**** Raw data

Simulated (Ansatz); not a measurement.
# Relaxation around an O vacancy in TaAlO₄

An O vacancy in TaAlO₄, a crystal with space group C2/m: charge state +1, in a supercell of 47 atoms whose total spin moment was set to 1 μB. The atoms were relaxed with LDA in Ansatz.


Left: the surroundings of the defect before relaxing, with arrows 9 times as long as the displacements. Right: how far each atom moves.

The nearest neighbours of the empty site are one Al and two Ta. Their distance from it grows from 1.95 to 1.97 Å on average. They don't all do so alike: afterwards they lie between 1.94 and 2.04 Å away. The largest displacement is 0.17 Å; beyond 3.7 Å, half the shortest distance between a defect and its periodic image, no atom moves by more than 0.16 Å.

********

Work order: Give each entry again, spelled exactly as shown.

Task response:
Simulated (Ansatz); not a measurement.
# Relaxation around an O vacancy in TaAlO₄

An O vacancy in TaAlO₄, a crystal with space group C2/m: charge state +1, in a supercell of 47 atoms whose total spin moment was set to 1 μB. The atoms were relaxed with LDA in Ansatz.


Left: the surroundings of the defect before relaxing, with arrows 9 times as long as the displacements. Right: how far each atom moves.

The nearest neighbours of the empty site are one Al and two Ta. Their distance from it grows from 1.95 to 1.97 Å on average. They don't all do so alike: afterwards they lie between 1.94 and 2.04 Å away. The largest displacement is 0.17 Å; beyond 3.7 Å, half the shortest distance between a defect and its periodic image, no atom moves by more than 0.16 Å.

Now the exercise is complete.